**Work task**
Print the listing below from its opening line through the line holding "PBE's band gap", both ends included.

**Data provided**
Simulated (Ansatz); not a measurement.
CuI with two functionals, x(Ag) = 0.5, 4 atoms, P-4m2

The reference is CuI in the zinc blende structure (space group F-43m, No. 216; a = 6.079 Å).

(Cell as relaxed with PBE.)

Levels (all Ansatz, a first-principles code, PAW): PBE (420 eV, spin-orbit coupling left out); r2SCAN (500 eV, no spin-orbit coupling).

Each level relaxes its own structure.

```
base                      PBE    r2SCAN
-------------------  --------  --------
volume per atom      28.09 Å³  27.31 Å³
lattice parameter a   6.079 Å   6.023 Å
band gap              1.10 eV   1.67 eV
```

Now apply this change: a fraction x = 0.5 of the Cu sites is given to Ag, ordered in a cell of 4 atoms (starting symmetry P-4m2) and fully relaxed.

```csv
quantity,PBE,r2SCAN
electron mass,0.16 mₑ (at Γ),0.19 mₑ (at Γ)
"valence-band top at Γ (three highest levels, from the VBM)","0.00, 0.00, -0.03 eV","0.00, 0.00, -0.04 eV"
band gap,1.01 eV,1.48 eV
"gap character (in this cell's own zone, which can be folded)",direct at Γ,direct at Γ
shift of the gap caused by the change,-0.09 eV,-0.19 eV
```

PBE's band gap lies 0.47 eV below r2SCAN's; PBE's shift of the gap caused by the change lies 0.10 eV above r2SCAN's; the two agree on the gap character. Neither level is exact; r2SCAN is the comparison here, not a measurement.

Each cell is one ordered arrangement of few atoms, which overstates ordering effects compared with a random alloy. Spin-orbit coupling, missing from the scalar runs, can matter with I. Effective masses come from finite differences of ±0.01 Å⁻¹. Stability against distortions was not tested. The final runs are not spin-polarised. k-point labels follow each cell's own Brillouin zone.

**Task result**
Simulated (Ansatz); not a measurement.
CuI with two functionals, x(Ag) = 0.5, 4 atoms, P-4m2

The reference is CuI in the zinc blende structure (space group F-43m, No. 216; a = 6.079 Å).

(Cell as relaxed with PBE.)

Levels (all Ansatz, a first-principles code, PAW): PBE (420 eV, spin-orbit coupling left out); r2SCAN (500 eV, no spin-orbit coupling).

Each level relaxes its own structure.

```
base                      PBE    r2SCAN
-------------------  --------  --------
volume per atom      28.09 Å³  27.31 Å³
lattice parameter a   6.079 Å   6.023 Å
band gap              1.10 eV   1.67 eV
```

Now apply this change: a fraction x = 0.5 of the Cu sites is given to Ag, ordered in a cell of 4 atoms (starting symmetry P-4m2) and fully relaxed.

```csv
quantity,PBE,r2SCAN
electron mass,0.16 mₑ (at Γ),0.19 mₑ (at Γ)
"valence-band top at Γ (three highest levels, from the VBM)","0.00, 0.00, -0.03 eV","0.00, 0.00, -0.04 eV"
band gap,1.01 eV,1.48 eV
"gap character (in this cell's own zone, which can be folded)",direct at Γ,direct at Γ
shift of the gap caused by the change,-0.09 eV,-0.19 eV
```

PBE's band gap lies 0.47 eV below r2SCAN's; PBE's shift of the gap caused by the change lies 0.10 eV above r2SCAN's; the two agree on the gap character. Neither level is exact; r2SCAN is the comparison here, not a measurement.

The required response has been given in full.